What is wanted is every record, duplicated word for word.

→ **Given data**:
........
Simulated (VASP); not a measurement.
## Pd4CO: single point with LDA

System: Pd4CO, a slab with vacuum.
........

→ **Response**:
Simulated (VASP); not a measurement.
## Pd4CO: single point with LDA

System: Pd4CO, a slab with vacuum.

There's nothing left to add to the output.